DATA UNDER STUDY
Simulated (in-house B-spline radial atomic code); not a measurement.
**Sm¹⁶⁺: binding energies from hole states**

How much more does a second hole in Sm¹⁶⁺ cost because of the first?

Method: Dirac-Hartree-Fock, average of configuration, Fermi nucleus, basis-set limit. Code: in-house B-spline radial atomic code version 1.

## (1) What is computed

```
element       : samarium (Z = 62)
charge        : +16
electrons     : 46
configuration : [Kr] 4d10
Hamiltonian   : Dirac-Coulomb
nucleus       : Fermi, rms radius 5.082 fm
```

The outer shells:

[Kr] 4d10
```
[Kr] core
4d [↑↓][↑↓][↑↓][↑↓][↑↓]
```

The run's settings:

REQUIRED ACTION
The answer should be the full listing, repeated without any change.

TASK OUTPUT
Simulated (in-house B-spline radial atomic code); not a measurement.
**Sm¹⁶⁺: binding energies from hole states**

How much more does a second hole in Sm¹⁶⁺ cost because of the first?

Method: Dirac-Hartree-Fock, average of configuration, Fermi nucleus, basis-set limit. Code: in-house B-spline radial atomic code version 1.

## (1) What is computed

```
element       : samarium (Z = 62)
charge        : +16
electrons     : 46
configuration : [Kr] 4d10
Hamiltonian   : Dirac-Coulomb
nucleus       : Fermi, rms radius 5.082 fm
```

The outer shells:

[Kr] 4d10
```
[Kr] core
4d [↑↓][↑↓][↑↓][↑↓][↑↓]
```

The run's settings:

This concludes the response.